The answer must be an exact copy of the listing below.

[Opening Material provided section]
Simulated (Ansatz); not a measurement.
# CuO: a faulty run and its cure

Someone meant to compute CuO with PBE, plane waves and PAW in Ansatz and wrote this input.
[Closing Material provided section]

Written answer:
Simulated (Ansatz); not a measurement.
# CuO: a faulty run and its cure

Someone meant to compute CuO with PBE, plane waves and PAW in Ansatz and wrote this input.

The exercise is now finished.